◆ **DATA FOR ANALYSIS**

####

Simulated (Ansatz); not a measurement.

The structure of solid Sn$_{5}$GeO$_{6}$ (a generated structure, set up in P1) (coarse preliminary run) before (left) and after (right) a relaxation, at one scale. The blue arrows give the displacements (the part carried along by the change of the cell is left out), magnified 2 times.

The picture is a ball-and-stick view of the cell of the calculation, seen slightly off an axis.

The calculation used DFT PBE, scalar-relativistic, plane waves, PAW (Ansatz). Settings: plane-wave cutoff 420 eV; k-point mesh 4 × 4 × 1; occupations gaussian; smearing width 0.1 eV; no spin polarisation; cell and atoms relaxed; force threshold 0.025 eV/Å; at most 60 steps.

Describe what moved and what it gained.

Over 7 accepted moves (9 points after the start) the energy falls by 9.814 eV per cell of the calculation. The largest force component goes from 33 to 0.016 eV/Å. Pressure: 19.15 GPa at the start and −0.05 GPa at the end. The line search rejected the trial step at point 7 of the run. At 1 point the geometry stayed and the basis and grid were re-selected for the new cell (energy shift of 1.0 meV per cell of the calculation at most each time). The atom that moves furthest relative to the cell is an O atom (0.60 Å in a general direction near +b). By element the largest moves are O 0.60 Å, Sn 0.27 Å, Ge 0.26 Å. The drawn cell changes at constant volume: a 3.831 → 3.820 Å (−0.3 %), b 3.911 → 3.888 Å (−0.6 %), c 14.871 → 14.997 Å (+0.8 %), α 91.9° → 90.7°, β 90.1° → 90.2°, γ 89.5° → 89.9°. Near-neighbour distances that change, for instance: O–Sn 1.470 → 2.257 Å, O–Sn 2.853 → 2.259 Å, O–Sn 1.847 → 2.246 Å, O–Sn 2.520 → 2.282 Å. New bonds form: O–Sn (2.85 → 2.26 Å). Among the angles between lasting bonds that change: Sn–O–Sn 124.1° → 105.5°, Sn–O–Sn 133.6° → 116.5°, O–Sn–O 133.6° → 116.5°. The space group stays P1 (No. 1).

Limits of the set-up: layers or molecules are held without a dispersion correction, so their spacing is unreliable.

####

◆ **ASSIGNED TASK**
Would you return each line of the material above, unchanged, from the first one through the line where "The picture is" appears?

◆ **TASK SOLUTION**
Simulated (Ansatz); not a measurement.

The structure of solid Sn$_{5}$GeO$_{6}$ (a generated structure, set up in P1) (coarse preliminary run) before (left) and after (right) a relaxation, at one scale. The blue arrows give the displacements (the part carried along by the change of the cell is left out), magnified 2 times.

The picture is a ball-and-stick view of the cell of the calculation, seen slightly off an axis.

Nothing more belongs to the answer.